Information shown:
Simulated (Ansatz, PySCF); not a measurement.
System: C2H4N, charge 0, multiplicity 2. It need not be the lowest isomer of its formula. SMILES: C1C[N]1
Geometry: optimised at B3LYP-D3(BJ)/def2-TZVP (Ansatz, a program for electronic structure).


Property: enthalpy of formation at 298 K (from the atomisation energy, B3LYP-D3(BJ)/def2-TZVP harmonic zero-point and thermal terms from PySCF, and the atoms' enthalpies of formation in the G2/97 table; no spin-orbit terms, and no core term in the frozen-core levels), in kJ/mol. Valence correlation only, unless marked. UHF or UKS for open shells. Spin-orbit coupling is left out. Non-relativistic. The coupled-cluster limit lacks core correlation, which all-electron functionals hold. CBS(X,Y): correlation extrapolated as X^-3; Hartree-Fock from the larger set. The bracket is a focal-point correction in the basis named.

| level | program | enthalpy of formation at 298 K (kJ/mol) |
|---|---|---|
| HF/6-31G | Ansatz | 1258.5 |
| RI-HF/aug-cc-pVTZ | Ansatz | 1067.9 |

Assignment:
All the lines above should be written out once more, exactly.

Task response:
Simulated (Ansatz, PySCF); not a measurement.
System: C2H4N, charge 0, multiplicity 2. It need not be the lowest isomer of its formula. SMILES: C1C[N]1
Geometry: optimised at B3LYP-D3(BJ)/def2-TZVP (Ansatz, a program for electronic structure).


Property: enthalpy of formation at 298 K (from the atomisation energy, B3LYP-D3(BJ)/def2-TZVP harmonic zero-point and thermal terms from PySCF, and the atoms' enthalpies of formation in the G2/97 table; no spin-orbit terms, and no core term in the frozen-core levels), in kJ/mol. Valence correlation only, unless marked. UHF or UKS for open shells. Spin-orbit coupling is left out. Non-relativistic. The coupled-cluster limit lacks core correlation, which all-electron functionals hold. CBS(X,Y): correlation extrapolated as X^-3; Hartree-Fock from the larger set. The bracket is a focal-point correction in the basis named.

| level | program | enthalpy of formation at 298 K (kJ/mol) |
|---|---|---|
| HF/6-31G | Ansatz | 1258.5 |
| RI-HF/aug-cc-pVTZ | Ansatz | 1067.9 |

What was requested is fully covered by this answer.